→ WORK ORDER:
Your output should be the lines of the entries below, exactly, from the first one through the line that holds "The smearing width".

RECORDS SHOWN START
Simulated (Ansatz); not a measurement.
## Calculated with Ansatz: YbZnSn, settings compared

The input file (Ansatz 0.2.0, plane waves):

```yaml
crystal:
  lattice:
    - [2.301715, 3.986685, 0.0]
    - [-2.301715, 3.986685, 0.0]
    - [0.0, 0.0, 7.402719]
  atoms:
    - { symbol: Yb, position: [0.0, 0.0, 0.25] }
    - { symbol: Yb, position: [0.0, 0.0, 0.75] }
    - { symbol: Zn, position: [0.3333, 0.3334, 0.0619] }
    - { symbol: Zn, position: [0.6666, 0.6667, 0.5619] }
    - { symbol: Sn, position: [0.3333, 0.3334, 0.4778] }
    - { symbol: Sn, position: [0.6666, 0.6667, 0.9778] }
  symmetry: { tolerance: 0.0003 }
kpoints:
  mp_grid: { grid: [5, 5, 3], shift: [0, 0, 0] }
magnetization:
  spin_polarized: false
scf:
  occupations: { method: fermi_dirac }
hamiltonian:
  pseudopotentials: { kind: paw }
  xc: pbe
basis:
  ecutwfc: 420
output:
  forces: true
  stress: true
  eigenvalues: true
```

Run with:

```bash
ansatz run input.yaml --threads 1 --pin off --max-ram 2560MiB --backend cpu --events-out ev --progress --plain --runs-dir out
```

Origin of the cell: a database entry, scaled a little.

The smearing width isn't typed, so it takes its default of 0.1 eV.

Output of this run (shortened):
RECORDS SHOWN END

→ EXERCISE OUTPUT:
Simulated (Ansatz); not a measurement.
## Calculated with Ansatz: YbZnSn, settings compared

The input file (Ansatz 0.2.0, plane waves):

```yaml
crystal:
  lattice:
    - [2.301715, 3.986685, 0.0]
    - [-2.301715, 3.986685, 0.0]
    - [0.0, 0.0, 7.402719]
  atoms:
    - { symbol: Yb, position: [0.0, 0.0, 0.25] }
    - { symbol: Yb, position: [0.0, 0.0, 0.75] }
    - { symbol: Zn, position: [0.3333, 0.3334, 0.0619] }
    - { symbol: Zn, position: [0.6666, 0.6667, 0.5619] }
    - { symbol: Sn, position: [0.3333, 0.3334, 0.4778] }
    - { symbol: Sn, position: [0.6666, 0.6667, 0.9778] }
  symmetry: { tolerance: 0.0003 }
kpoints:
  mp_grid: { grid: [5, 5, 3], shift: [0, 0, 0] }
magnetization:
  spin_polarized: false
scf:
  occupations: { method: fermi_dirac }
hamiltonian:
  pseudopotentials: { kind: paw }
  xc: pbe
basis:
  ecutwfc: 420
output:
  forces: true
  stress: true
  eigenvalues: true
```

Run with:

```bash
ansatz run input.yaml --threads 1 --pin off --max-ram 2560MiB --backend cpu --events-out ev --progress --plain --runs-dir out
```

Origin of the cell: a database entry, scaled a little.

The smearing width isn't typed, so it takes its default of 0.1 eV.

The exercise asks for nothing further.